Entries supplied.
((
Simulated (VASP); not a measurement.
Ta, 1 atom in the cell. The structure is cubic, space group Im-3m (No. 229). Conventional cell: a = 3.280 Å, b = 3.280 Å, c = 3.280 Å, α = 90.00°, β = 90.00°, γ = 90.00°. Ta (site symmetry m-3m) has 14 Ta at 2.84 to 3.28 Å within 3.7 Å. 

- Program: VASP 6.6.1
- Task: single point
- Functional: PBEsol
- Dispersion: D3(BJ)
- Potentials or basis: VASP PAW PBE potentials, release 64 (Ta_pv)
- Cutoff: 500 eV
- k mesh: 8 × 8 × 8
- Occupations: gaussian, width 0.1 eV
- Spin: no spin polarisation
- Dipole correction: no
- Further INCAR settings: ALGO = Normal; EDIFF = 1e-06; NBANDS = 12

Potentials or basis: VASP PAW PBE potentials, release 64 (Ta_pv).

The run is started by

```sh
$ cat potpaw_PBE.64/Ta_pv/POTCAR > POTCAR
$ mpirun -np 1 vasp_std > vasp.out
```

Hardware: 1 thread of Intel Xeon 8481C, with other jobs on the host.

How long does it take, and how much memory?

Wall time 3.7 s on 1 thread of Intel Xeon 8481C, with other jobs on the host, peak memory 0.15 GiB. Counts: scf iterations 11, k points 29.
))

Brief. Each record above is to be given again without any change to its wording.

Answer space.
Simulated (VASP); not a measurement.
Ta, 1 atom in the cell. The structure is cubic, space group Im-3m (No. 229). Conventional cell: a = 3.280 Å, b = 3.280 Å, c = 3.280 Å, α = 90.00°, β = 90.00°, γ = 90.00°. Ta (site symmetry m-3m) has 14 Ta at 2.84 to 3.28 Å within 3.7 Å. 

- Program: VASP 6.6.1
- Task: single point
- Functional: PBEsol
- Dispersion: D3(BJ)
- Potentials or basis: VASP PAW PBE potentials, release 64 (Ta_pv)
- Cutoff: 500 eV
- k mesh: 8 × 8 × 8
- Occupations: gaussian, width 0.1 eV
- Spin: no spin polarisation
- Dipole correction: no
- Further INCAR settings: ALGO = Normal; EDIFF = 1e-06; NBANDS = 12

Potentials or basis: VASP PAW PBE potentials, release 64 (Ta_pv).

The run is started by

```sh
$ cat potpaw_PBE.64/Ta_pv/POTCAR > POTCAR
$ mpirun -np 1 vasp_std > vasp.out
```

Hardware: 1 thread of Intel Xeon 8481C, with other jobs on the host.

How long does it take, and how much memory?

Wall time 3.7 s on 1 thread of Intel Xeon 8481C, with other jobs on the host, peak memory 0.15 GiB. Counts: scf iterations 11, k points 29.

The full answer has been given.